TASK ITEM:
What appears from the first line of the data below through the line containing "### What does the change do to HOMO and LUMO?", both included, should be copied exactly, and nothing else.

MATERIAL PROVIDED:
<<<<

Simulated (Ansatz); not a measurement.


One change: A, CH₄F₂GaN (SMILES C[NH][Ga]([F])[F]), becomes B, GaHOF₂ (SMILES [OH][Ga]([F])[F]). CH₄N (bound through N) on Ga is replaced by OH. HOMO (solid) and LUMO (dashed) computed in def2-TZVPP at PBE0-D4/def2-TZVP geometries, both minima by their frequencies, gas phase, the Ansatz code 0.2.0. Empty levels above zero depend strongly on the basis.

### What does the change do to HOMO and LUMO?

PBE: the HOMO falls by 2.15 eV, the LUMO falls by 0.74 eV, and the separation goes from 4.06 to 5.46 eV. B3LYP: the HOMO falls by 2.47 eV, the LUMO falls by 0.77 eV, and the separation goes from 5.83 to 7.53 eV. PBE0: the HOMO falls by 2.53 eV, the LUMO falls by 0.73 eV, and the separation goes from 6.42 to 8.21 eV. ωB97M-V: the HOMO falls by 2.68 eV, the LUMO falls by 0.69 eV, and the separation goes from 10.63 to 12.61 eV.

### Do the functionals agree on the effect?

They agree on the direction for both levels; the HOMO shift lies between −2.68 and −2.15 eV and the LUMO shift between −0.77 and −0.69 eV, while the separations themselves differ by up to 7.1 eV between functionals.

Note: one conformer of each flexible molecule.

>>>>

TASK ANSWER:
Simulated (Ansatz); not a measurement.


One change: A, CH₄F₂GaN (SMILES C[NH][Ga]([F])[F]), becomes B, GaHOF₂ (SMILES [OH][Ga]([F])[F]). CH₄N (bound through N) on Ga is replaced by OH. HOMO (solid) and LUMO (dashed) computed in def2-TZVPP at PBE0-D4/def2-TZVP geometries, both minima by their frequencies, gas phase, the Ansatz code 0.2.0. Empty levels above zero depend strongly on the basis.

### What does the change do to HOMO and LUMO?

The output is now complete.